* [Dataset entries]:
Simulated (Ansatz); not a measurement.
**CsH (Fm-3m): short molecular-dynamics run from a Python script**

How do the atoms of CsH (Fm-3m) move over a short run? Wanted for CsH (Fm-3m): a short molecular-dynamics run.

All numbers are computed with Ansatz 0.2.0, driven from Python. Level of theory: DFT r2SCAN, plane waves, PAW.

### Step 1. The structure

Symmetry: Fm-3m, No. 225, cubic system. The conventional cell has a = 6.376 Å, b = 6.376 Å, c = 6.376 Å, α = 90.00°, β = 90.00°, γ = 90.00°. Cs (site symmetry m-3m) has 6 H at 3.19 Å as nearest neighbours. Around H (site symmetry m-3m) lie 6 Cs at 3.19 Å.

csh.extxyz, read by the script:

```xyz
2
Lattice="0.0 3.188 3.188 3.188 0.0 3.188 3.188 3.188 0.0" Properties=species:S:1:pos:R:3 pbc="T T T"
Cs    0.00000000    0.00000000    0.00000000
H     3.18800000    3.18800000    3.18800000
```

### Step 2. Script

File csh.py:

* [Required action]:
Every record above is to be copied exactly.

* [Response box]:
Simulated (Ansatz); not a measurement.
**CsH (Fm-3m): short molecular-dynamics run from a Python script**

How do the atoms of CsH (Fm-3m) move over a short run? Wanted for CsH (Fm-3m): a short molecular-dynamics run.

All numbers are computed with Ansatz 0.2.0, driven from Python. Level of theory: DFT r2SCAN, plane waves, PAW.

### Step 1. The structure

Symmetry: Fm-3m, No. 225, cubic system. The conventional cell has a = 6.376 Å, b = 6.376 Å, c = 6.376 Å, α = 90.00°, β = 90.00°, γ = 90.00°. Cs (site symmetry m-3m) has 6 H at 3.19 Å as nearest neighbours. Around H (site symmetry m-3m) lie 6 Cs at 3.19 Å.

csh.extxyz, read by the script:

```xyz
2
Lattice="0.0 3.188 3.188 3.188 0.0 3.188 3.188 3.188 0.0" Properties=species:S:1:pos:R:3 pbc="T T T"
Cs    0.00000000    0.00000000    0.00000000
H     3.18800000    3.18800000    3.18800000
```

### Step 2. Script

File csh.py:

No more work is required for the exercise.